[Supplied records]
────────
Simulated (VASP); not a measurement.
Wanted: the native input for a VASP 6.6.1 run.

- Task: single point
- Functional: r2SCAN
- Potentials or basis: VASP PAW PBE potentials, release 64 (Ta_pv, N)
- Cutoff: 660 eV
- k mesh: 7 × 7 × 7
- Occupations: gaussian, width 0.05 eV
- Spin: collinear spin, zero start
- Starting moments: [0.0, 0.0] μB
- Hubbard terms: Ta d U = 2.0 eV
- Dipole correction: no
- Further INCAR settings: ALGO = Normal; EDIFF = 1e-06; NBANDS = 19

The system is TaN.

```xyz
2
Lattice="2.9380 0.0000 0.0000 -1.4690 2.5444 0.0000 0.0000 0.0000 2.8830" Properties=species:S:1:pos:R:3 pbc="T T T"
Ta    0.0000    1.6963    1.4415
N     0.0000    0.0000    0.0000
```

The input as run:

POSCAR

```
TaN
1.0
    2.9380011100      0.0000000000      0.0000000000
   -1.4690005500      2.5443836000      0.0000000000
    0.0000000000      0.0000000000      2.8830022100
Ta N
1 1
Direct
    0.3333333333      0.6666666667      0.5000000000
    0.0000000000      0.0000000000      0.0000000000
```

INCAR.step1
────────

[Assignment]
From the records above, print only the lines between the one holding "- Task: single point" and the one holding "- Starting moments: [0.0, 0.0] μB", inclusive, exactly as they stand.

[Response box]
- Task: single point
- Functional: r2SCAN
- Potentials or basis: VASP PAW PBE potentials, release 64 (Ta_pv, N)
- Cutoff: 660 eV
- k mesh: 7 × 7 × 7
- Occupations: gaussian, width 0.05 eV
- Spin: collinear spin, zero start
- Starting moments: [0.0, 0.0] μB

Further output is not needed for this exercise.